══════════

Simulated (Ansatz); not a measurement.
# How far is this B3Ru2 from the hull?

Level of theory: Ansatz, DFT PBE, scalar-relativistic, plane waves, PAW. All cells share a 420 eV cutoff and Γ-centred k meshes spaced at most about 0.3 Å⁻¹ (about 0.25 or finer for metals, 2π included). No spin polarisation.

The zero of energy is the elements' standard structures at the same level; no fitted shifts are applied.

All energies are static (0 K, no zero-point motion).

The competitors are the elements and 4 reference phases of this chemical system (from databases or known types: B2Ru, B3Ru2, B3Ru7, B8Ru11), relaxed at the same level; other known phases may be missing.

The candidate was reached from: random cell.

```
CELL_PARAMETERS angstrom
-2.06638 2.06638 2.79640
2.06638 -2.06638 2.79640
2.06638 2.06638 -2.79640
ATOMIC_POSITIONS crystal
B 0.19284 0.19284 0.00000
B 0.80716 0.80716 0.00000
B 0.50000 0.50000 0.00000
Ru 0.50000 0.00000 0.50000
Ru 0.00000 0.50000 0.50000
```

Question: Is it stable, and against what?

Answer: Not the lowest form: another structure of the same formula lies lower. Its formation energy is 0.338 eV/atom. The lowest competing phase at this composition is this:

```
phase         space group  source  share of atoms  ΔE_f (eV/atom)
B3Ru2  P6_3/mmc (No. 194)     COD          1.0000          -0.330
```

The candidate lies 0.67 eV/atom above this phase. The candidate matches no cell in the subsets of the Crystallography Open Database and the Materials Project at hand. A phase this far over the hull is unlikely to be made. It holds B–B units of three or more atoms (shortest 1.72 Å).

══════════

• **Work order**
Print exactly the lines above from the one with "The candidate was reached from: random cell." to the one with "Question: Is it stable, and against what?", including both.

• **Answer space**
The candidate was reached from: random cell.

```
CELL_PARAMETERS angstrom
-2.06638 2.06638 2.79640
2.06638 -2.06638 2.79640
2.06638 2.06638 -2.79640
ATOMIC_POSITIONS crystal
B 0.19284 0.19284 0.00000
B 0.80716 0.80716 0.00000
B 0.50000 0.50000 0.00000
Ru 0.50000 0.00000 0.50000
Ru 0.00000 0.50000 0.50000
```

Question: Is it stable, and against what?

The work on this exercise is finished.